(SUPPLIED RECORDS)

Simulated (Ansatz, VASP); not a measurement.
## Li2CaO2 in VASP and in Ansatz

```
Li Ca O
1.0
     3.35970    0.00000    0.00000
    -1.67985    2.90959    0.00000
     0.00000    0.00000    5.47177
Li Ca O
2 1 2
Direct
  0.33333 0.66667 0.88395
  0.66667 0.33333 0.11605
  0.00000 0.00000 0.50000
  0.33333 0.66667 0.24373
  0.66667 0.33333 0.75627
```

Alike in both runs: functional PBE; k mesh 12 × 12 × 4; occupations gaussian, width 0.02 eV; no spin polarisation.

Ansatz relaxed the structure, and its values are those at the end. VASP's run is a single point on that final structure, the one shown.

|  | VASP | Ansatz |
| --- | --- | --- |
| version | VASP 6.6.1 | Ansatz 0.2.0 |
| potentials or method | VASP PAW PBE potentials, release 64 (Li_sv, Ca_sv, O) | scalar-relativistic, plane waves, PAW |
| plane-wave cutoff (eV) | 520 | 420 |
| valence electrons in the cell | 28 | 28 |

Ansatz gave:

(End SUPPLIED RECORDS)

**ASSIGNMENT:**
What is needed is every line from the beginning of the data up to and including the line with "cell | 28 | 28 |", given again word for word.

**TASK RESPONSE:**
Simulated (Ansatz, VASP); not a measurement.
## Li2CaO2 in VASP and in Ansatz

```
Li Ca O
1.0
     3.35970    0.00000    0.00000
    -1.67985    2.90959    0.00000
     0.00000    0.00000    5.47177
Li Ca O
2 1 2
Direct
  0.33333 0.66667 0.88395
  0.66667 0.33333 0.11605
  0.00000 0.00000 0.50000
  0.33333 0.66667 0.24373
  0.66667 0.33333 0.75627
```

Alike in both runs: functional PBE; k mesh 12 × 12 × 4; occupations gaussian, width 0.02 eV; no spin polarisation.

Ansatz relaxed the structure, and its values are those at the end. VASP's run is a single point on that final structure, the one shown.

|  | VASP | Ansatz |
| --- | --- | --- |
| version | VASP 6.6.1 | Ansatz 0.2.0 |
| potentials or method | VASP PAW PBE potentials, release 64 (Li_sv, Ca_sv, O) | scalar-relativistic, plane waves, PAW |
| plane-wave cutoff (eV) | 520 | 420 |
| valence electrons in the cell | 28 | 28 |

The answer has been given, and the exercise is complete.